- **Assigned task**:
When the line containing "- Energy extrapolated" is found in the data below, copy it and each line after it through the line containing "- Valence electrons: 34", exactly and with no others.

- **Data for review**:
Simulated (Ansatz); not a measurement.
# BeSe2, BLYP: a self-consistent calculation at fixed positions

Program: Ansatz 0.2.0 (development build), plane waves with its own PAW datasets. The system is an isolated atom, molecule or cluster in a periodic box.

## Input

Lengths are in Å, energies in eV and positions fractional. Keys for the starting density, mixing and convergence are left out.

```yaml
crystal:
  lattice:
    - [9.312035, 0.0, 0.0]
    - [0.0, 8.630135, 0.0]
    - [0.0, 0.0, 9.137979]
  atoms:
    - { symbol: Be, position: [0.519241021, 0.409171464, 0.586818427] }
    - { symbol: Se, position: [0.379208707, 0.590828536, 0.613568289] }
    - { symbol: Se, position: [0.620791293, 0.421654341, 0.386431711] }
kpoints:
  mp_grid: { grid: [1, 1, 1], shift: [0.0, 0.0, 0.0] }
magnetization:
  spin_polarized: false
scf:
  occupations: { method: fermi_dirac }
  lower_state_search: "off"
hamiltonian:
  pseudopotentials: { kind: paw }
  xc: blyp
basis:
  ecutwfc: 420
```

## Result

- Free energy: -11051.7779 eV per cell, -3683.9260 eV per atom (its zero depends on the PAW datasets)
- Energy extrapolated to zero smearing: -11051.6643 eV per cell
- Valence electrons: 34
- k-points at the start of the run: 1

- **Answer box**:
- Energy extrapolated to zero smearing: -11051.6643 eV per cell
- Valence electrons: 34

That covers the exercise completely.